Set down the material exactly as given, please, from its first line through the line that includes "TaCr (model structure, Fm-3m, No.".

──────── Material provided

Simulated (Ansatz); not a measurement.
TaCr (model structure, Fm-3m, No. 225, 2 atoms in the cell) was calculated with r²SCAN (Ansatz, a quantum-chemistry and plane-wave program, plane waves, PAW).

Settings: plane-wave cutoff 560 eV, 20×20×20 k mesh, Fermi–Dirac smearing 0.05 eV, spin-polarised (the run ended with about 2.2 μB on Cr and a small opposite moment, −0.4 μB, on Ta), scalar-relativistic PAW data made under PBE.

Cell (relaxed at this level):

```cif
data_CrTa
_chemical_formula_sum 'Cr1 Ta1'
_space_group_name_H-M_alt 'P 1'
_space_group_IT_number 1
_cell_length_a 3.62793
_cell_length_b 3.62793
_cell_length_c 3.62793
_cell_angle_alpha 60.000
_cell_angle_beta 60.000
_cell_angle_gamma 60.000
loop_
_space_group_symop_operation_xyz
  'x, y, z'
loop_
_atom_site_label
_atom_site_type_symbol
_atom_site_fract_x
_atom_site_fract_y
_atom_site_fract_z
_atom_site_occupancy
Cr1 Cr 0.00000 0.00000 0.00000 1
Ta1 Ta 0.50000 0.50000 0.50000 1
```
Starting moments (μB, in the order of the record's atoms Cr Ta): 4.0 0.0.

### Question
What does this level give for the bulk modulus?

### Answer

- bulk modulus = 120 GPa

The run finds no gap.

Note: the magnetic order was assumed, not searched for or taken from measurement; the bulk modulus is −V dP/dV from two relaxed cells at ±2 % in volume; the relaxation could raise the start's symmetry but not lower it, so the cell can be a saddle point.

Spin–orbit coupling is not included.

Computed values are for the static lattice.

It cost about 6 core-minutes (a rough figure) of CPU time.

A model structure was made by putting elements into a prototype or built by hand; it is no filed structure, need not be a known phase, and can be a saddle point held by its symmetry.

────────────────

__Exercise result__
Simulated (Ansatz); not a measurement.
TaCr (model structure, Fm-3m, No. 225, 2 atoms in the cell) was calculated with r²SCAN (Ansatz, a quantum-chemistry and plane-wave program, plane waves, PAW).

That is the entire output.